• **Dataset entries**
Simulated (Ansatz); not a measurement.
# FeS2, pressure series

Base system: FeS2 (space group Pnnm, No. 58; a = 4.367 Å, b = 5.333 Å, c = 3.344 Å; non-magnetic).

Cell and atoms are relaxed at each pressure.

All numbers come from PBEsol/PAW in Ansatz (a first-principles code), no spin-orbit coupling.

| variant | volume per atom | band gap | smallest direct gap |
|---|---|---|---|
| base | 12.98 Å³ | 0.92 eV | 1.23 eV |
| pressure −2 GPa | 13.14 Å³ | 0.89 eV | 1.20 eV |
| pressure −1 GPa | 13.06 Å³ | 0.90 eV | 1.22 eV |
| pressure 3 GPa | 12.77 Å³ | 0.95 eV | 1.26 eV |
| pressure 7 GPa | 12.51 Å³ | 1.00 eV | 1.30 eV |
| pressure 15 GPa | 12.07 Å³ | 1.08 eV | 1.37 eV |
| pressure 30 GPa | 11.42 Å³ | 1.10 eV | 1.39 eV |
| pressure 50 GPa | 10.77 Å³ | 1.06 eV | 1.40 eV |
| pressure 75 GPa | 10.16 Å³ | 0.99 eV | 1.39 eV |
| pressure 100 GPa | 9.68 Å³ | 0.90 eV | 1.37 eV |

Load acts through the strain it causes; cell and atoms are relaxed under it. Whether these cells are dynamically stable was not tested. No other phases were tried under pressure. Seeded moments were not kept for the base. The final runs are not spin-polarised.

• **Brief**
Repeat the data exactly. Omit nothing.

• **Task solution**
Simulated (Ansatz); not a measurement.
# FeS2, pressure series

Base system: FeS2 (space group Pnnm, No. 58; a = 4.367 Å, b = 5.333 Å, c = 3.344 Å; non-magnetic).

Cell and atoms are relaxed at each pressure.

All numbers come from PBEsol/PAW in Ansatz (a first-principles code), no spin-orbit coupling.

| variant | volume per atom | band gap | smallest direct gap |
|---|---|---|---|
| base | 12.98 Å³ | 0.92 eV | 1.23 eV |
| pressure −2 GPa | 13.14 Å³ | 0.89 eV | 1.20 eV |
| pressure −1 GPa | 13.06 Å³ | 0.90 eV | 1.22 eV |
| pressure 3 GPa | 12.77 Å³ | 0.95 eV | 1.26 eV |
| pressure 7 GPa | 12.51 Å³ | 1.00 eV | 1.30 eV |
| pressure 15 GPa | 12.07 Å³ | 1.08 eV | 1.37 eV |
| pressure 30 GPa | 11.42 Å³ | 1.10 eV | 1.39 eV |
| pressure 50 GPa | 10.77 Å³ | 1.06 eV | 1.40 eV |
| pressure 75 GPa | 10.16 Å³ | 0.99 eV | 1.39 eV |
| pressure 100 GPa | 9.68 Å³ | 0.90 eV | 1.37 eV |

Load acts through the strain it causes; cell and atoms are relaxed under it. Whether these cells are dynamically stable was not tested. No other phases were tried under pressure. Seeded moments were not kept for the base. The final runs are not spin-polarised.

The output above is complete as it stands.